**Extracted data**:
>>

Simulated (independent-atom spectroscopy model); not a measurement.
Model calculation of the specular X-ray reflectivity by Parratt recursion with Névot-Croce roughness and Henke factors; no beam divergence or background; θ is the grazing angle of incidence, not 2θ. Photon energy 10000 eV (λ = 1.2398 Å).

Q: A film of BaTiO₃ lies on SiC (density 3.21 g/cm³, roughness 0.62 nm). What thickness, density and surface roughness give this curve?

<<

**Task item**: Keeping each line intact, set down the entire listing once more.

**Answer box**:
Simulated (independent-atom spectroscopy model); not a measurement.
Model calculation of the specular X-ray reflectivity by Parratt recursion with Névot-Croce roughness and Henke factors; no beam divergence or background; θ is the grazing angle of incidence, not 2θ. Photon energy 10000 eV (λ = 1.2398 Å).

Q: A film of BaTiO₃ lies on SiC (density 3.21 g/cm³, roughness 0.62 nm). What thickness, density and surface roughness give this curve?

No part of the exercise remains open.